DATA LISTING
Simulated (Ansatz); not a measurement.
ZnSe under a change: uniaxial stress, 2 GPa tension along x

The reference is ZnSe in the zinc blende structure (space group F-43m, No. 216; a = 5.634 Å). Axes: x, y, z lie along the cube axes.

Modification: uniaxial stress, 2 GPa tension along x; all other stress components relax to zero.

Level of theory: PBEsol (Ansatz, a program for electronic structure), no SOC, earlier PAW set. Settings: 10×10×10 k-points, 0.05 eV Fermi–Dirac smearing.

WORK ORDER
Every entry should be output exactly as written, please.

WRITTEN REPLY
Simulated (Ansatz); not a measurement.
ZnSe under a change: uniaxial stress, 2 GPa tension along x

The reference is ZnSe in the zinc blende structure (space group F-43m, No. 216; a = 5.634 Å). Axes: x, y, z lie along the cube axes.

Modification: uniaxial stress, 2 GPa tension along x; all other stress components relax to zero.

Level of theory: PBEsol (Ansatz, a program for electronic structure), no SOC, earlier PAW set. Settings: 10×10×10 k-points, 0.05 eV Fermi–Dirac smearing.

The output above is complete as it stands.